-- Required action --
Copy out exactly the lines from the first line of the material below through the line containing "## 1. The starting structure", and nothing beyond them.

*** Data supplied Section Begins ***

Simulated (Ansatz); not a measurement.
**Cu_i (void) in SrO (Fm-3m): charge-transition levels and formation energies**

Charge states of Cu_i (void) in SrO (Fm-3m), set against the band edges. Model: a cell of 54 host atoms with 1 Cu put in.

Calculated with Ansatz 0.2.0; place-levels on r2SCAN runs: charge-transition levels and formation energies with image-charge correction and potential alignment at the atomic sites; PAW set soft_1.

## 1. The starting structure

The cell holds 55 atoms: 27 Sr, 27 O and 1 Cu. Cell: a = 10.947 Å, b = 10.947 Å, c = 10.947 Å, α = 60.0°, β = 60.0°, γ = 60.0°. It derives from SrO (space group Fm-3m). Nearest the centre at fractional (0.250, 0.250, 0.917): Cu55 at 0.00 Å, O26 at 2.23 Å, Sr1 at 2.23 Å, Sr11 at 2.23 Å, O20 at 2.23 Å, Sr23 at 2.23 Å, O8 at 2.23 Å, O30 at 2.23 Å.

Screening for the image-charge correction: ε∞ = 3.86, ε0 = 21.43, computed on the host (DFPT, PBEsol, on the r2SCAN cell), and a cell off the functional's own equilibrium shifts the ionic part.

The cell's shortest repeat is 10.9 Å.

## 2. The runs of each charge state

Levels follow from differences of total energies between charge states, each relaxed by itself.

*** Data supplied Section Ends ***

-- Answer box --
Simulated (Ansatz); not a measurement.
**Cu_i (void) in SrO (Fm-3m): charge-transition levels and formation energies**

Charge states of Cu_i (void) in SrO (Fm-3m), set against the band edges. Model: a cell of 54 host atoms with 1 Cu put in.

Calculated with Ansatz 0.2.0; place-levels on r2SCAN runs: charge-transition levels and formation energies with image-charge correction and potential alignment at the atomic sites; PAW set soft_1.

## 1. The starting structure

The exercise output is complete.